- **WORK ITEM**: Below are some records; reproduce every one of them exactly.

**** DATA FOR REVIEW

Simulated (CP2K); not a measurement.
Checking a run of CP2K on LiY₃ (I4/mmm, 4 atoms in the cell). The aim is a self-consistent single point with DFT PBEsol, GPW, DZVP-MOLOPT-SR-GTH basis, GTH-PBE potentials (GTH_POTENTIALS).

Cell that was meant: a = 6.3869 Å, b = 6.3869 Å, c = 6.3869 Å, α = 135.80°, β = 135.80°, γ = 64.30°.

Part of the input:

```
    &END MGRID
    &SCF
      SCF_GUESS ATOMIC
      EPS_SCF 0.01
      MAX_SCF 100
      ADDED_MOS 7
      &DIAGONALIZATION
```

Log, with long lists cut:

********

- **EXPECTED ANSWER**:
Simulated (CP2K); not a measurement.
Checking a run of CP2K on LiY₃ (I4/mmm, 4 atoms in the cell). The aim is a self-consistent single point with DFT PBEsol, GPW, DZVP-MOLOPT-SR-GTH basis, GTH-PBE potentials (GTH_POTENTIALS).

Cell that was meant: a = 6.3869 Å, b = 6.3869 Å, c = 6.3869 Å, α = 135.80°, β = 135.80°, γ = 64.30°.

Part of the input:

```
    &END MGRID
    &SCF
      SCF_GUESS ATOMIC
      EPS_SCF 0.01
      MAX_SCF 100
      ADDED_MOS 7
      &DIAGONALIZATION
```

Log, with long lists cut:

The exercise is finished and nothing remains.